» **Work order**:
Copy the entries that follow, exactly and completely.

┄┄┄┄┄┄

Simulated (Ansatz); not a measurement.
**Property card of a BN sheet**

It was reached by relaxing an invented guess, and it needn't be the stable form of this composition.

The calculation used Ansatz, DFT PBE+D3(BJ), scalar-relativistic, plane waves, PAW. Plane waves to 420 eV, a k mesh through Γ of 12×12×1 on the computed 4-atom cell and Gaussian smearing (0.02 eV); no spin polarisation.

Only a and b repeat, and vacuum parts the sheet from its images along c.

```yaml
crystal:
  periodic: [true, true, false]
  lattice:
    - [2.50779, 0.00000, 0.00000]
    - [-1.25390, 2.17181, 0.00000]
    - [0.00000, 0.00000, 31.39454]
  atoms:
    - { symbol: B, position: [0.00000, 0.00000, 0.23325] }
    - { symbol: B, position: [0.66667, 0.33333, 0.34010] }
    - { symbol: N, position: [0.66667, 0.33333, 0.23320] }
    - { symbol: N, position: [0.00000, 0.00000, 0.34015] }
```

┄┄┄┄┄┄

» **Exercise solution**:
Simulated (Ansatz); not a measurement.
**Property card of a BN sheet**

It was reached by relaxing an invented guess, and it needn't be the stable form of this composition.

The calculation used Ansatz, DFT PBE+D3(BJ), scalar-relativistic, plane waves, PAW. Plane waves to 420 eV, a k mesh through Γ of 12×12×1 on the computed 4-atom cell and Gaussian smearing (0.02 eV); no spin polarisation.

Only a and b repeat, and vacuum parts the sheet from its images along c.

```yaml
crystal:
  periodic: [true, true, false]
  lattice:
    - [2.50779, 0.00000, 0.00000]
    - [-1.25390, 2.17181, 0.00000]
    - [0.00000, 0.00000, 31.39454]
  atoms:
    - { symbol: B, position: [0.00000, 0.00000, 0.23325] }
    - { symbol: B, position: [0.66667, 0.33333, 0.34010] }
    - { symbol: N, position: [0.66667, 0.33333, 0.23320] }
    - { symbol: N, position: [0.00000, 0.00000, 0.34015] }
```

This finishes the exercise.